** Provided material **
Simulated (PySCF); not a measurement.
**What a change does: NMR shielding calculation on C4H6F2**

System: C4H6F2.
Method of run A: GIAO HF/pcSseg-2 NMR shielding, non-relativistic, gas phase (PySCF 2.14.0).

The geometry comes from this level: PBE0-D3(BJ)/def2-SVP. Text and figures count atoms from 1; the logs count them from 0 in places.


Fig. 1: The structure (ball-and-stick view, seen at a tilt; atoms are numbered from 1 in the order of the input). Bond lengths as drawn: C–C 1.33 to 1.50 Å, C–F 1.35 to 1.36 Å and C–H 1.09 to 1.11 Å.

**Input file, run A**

** Assignment **
Transcribe every line of the records, keeping each one exact.

** Expected answer **
Simulated (PySCF); not a measurement.
**What a change does: NMR shielding calculation on C4H6F2**

System: C4H6F2.
Method of run A: GIAO HF/pcSseg-2 NMR shielding, non-relativistic, gas phase (PySCF 2.14.0).

The geometry comes from this level: PBE0-D3(BJ)/def2-SVP. Text and figures count atoms from 1; the logs count them from 0 in places.


Fig. 1: The structure (ball-and-stick view, seen at a tilt; atoms are numbered from 1 in the order of the input). Bond lengths as drawn: C–C 1.33 to 1.50 Å, C–F 1.35 to 1.36 Å and C–H 1.09 to 1.11 Å.

**Input file, run A**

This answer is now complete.